## Exercise:
Return all of the data exactly as given.

* * * *

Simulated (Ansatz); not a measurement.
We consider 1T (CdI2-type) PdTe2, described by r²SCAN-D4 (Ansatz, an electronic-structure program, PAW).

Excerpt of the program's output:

* * * *

## Exercise output:
Simulated (Ansatz); not a measurement.
We consider 1T (CdI2-type) PdTe2, described by r²SCAN-D4 (Ansatz, an electronic-structure program, PAW).

Excerpt of the program's output:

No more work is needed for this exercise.